— RECORDED DATA —
----------
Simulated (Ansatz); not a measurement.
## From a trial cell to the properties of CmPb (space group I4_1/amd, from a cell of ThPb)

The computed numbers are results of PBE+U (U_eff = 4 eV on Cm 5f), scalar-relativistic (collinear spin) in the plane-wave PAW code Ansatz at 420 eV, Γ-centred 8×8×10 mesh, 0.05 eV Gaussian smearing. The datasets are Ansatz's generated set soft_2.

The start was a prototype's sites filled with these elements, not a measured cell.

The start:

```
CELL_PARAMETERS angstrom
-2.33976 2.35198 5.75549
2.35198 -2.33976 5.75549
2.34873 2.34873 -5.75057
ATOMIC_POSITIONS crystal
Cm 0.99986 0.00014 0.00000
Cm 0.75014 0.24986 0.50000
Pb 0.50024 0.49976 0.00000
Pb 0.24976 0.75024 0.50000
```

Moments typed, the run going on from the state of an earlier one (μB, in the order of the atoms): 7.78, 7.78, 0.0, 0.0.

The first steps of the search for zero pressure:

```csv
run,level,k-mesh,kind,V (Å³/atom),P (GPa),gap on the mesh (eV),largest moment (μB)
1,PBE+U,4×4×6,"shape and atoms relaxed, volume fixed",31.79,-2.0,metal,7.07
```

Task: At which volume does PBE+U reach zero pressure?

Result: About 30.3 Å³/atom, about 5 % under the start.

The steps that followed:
----------

— ACTION ITEM —
Every entry is to be restated word for word, with nothing dropped.

— TASK RESULT —
Simulated (Ansatz); not a measurement.
## From a trial cell to the properties of CmPb (space group I4_1/amd, from a cell of ThPb)

The computed numbers are results of PBE+U (U_eff = 4 eV on Cm 5f), scalar-relativistic (collinear spin) in the plane-wave PAW code Ansatz at 420 eV, Γ-centred 8×8×10 mesh, 0.05 eV Gaussian smearing. The datasets are Ansatz's generated set soft_2.

The start was a prototype's sites filled with these elements, not a measured cell.

The start:

```
CELL_PARAMETERS angstrom
-2.33976 2.35198 5.75549
2.35198 -2.33976 5.75549
2.34873 2.34873 -5.75057
ATOMIC_POSITIONS crystal
Cm 0.99986 0.00014 0.00000
Cm 0.75014 0.24986 0.50000
Pb 0.50024 0.49976 0.00000
Pb 0.24976 0.75024 0.50000
```

Moments typed, the run going on from the state of an earlier one (μB, in the order of the atoms): 7.78, 7.78, 0.0, 0.0.

The first steps of the search for zero pressure:

```csv
run,level,k-mesh,kind,V (Å³/atom),P (GPa),gap on the mesh (eV),largest moment (μB)
1,PBE+U,4×4×6,"shape and atoms relaxed, volume fixed",31.79,-2.0,metal,7.07
```

Task: At which volume does PBE+U reach zero pressure?

Result: About 30.3 Å³/atom, about 5 % under the start.

The steps that followed:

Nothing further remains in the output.